**Brief:** Read the data that follows. Then repeat it exactly.

******************************

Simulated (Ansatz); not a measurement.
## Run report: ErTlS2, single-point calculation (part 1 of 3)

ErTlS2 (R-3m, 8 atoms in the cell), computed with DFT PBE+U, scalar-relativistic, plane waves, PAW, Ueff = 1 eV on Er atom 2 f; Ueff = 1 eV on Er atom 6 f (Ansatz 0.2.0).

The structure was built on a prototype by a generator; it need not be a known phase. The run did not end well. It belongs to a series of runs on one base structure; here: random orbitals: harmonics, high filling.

******************************

**Worked solution:**
Simulated (Ansatz); not a measurement.
## Run report: ErTlS2, single-point calculation (part 1 of 3)

ErTlS2 (R-3m, 8 atoms in the cell), computed with DFT PBE+U, scalar-relativistic, plane waves, PAW, Ueff = 1 eV on Er atom 2 f; Ueff = 1 eV on Er atom 6 f (Ansatz 0.2.0).

The structure was built on a prototype by a generator; it need not be a known phase. The run did not end well. It belongs to a series of runs on one base structure; here: random orbitals: harmonics, high filling.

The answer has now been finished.